*** DATA Section Begins ***

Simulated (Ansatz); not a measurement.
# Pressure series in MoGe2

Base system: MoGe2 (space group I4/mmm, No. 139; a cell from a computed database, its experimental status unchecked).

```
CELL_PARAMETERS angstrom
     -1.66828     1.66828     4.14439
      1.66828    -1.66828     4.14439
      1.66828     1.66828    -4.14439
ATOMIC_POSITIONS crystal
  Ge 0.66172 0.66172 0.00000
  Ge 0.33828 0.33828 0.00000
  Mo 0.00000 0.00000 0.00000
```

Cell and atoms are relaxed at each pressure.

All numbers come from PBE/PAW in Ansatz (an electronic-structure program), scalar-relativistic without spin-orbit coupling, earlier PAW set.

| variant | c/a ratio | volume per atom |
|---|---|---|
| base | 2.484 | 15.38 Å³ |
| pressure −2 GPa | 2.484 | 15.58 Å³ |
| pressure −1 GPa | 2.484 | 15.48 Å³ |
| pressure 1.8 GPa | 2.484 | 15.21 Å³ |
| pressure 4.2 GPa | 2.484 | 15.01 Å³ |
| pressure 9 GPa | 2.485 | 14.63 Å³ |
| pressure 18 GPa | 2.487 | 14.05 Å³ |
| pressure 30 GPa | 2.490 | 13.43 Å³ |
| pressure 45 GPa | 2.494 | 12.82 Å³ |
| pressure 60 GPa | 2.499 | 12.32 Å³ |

*** DATA Section Ends ***

Reproduce the records above exactly. Leave nothing out.

=== RESULT ===
Simulated (Ansatz); not a measurement.
# Pressure series in MoGe2

Base system: MoGe2 (space group I4/mmm, No. 139; a cell from a computed database, its experimental status unchecked).

```
CELL_PARAMETERS angstrom
     -1.66828     1.66828     4.14439
      1.66828    -1.66828     4.14439
      1.66828     1.66828    -4.14439
ATOMIC_POSITIONS crystal
  Ge 0.66172 0.66172 0.00000
  Ge 0.33828 0.33828 0.00000
  Mo 0.00000 0.00000 0.00000
```

Cell and atoms are relaxed at each pressure.

All numbers come from PBE/PAW in Ansatz (an electronic-structure program), scalar-relativistic without spin-orbit coupling, earlier PAW set.

| variant | c/a ratio | volume per atom |
|---|---|---|
| base | 2.484 | 15.38 Å³ |
| pressure −2 GPa | 2.484 | 15.58 Å³ |
| pressure −1 GPa | 2.484 | 15.48 Å³ |
| pressure 1.8 GPa | 2.484 | 15.21 Å³ |
| pressure 4.2 GPa | 2.484 | 15.01 Å³ |
| pressure 9 GPa | 2.485 | 14.63 Å³ |
| pressure 18 GPa | 2.487 | 14.05 Å³ |
| pressure 30 GPa | 2.490 | 13.43 Å³ |
| pressure 45 GPa | 2.494 | 12.82 Å³ |
| pressure 60 GPa | 2.499 | 12.32 Å³ |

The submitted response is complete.